TASK ITEM: A complete and exact copy of the entries below is the expected result.

DATA FOR REVIEW:
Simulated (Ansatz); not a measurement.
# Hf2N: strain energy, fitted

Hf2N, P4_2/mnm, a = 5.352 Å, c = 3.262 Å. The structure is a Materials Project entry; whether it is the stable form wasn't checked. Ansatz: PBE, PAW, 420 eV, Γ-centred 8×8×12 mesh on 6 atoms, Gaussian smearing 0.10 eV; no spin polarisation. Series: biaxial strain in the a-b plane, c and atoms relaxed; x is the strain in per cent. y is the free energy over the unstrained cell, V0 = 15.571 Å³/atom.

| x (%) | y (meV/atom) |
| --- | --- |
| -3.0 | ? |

WRITTEN ANSWER:
Simulated (Ansatz); not a measurement.
# Hf2N: strain energy, fitted

Hf2N, P4_2/mnm, a = 5.352 Å, c = 3.262 Å. The structure is a Materials Project entry; whether it is the stable form wasn't checked. Ansatz: PBE, PAW, 420 eV, Γ-centred 8×8×12 mesh on 6 atoms, Gaussian smearing 0.10 eV; no spin polarisation. Series: biaxial strain in the a-b plane, c and atoms relaxed; x is the strain in per cent. y is the free energy over the unstrained cell, V0 = 15.571 Å³/atom.

| x (%) | y (meV/atom) |
| --- | --- |
| -3.0 | ? |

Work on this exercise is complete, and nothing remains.